- [WORK REQUEST]
An exact copy of all the entries is what is needed here.

···

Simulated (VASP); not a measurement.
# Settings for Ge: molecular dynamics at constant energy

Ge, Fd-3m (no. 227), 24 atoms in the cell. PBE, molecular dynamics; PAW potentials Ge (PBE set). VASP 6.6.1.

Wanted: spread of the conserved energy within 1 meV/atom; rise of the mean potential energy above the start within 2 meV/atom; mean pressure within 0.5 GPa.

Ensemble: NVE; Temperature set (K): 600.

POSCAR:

···

- [EXERCISE RESULT]
Simulated (VASP); not a measurement.
# Settings for Ge: molecular dynamics at constant energy

Ge, Fd-3m (no. 227), 24 atoms in the cell. PBE, molecular dynamics; PAW potentials Ge (PBE set). VASP 6.6.1.

Wanted: spread of the conserved energy within 1 meV/atom; rise of the mean potential energy above the start within 2 meV/atom; mean pressure within 0.5 GPa.

Ensemble: NVE; Temperature set (K): 600.

POSCAR:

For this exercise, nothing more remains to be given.